:: DATASET EXCERPTS

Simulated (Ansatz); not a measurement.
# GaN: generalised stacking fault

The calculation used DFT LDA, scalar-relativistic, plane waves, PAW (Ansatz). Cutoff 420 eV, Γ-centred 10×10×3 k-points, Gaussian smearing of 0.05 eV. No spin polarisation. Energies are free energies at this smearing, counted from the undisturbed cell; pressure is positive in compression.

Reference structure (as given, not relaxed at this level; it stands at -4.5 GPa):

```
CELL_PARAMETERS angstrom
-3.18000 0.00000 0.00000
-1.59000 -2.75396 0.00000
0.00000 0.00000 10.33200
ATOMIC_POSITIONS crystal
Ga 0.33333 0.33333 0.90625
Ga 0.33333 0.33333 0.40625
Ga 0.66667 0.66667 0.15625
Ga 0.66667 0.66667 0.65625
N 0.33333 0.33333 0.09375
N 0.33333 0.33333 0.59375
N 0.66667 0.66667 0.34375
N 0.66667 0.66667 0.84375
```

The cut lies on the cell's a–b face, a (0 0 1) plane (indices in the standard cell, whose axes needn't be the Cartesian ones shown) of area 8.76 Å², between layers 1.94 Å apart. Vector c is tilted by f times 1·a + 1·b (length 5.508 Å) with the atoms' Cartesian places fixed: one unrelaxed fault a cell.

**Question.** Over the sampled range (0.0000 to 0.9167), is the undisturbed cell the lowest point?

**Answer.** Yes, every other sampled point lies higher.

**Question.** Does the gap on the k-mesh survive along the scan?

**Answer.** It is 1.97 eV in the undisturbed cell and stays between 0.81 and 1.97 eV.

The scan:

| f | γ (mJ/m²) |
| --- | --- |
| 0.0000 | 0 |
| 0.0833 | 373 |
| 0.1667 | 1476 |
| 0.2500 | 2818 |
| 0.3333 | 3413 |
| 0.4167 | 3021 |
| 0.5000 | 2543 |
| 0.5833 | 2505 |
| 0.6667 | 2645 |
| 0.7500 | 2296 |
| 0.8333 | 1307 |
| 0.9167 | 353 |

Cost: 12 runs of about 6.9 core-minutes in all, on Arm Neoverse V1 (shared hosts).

::::

## WORK ITEM
Start with the line above that contains "0.2500 | 2818 |" and stop after the line that contains "0.9167 | 353 |". Output those lines exactly, and only those.

## EXERCISE RESPONSE
| 0.2500 | 2818 |
| 0.3333 | 3413 |
| 0.4167 | 3021 |
| 0.5000 | 2543 |
| 0.5833 | 2505 |
| 0.6667 | 2645 |
| 0.7500 | 2296 |
| 0.8333 | 1307 |
| 0.9167 | 353 |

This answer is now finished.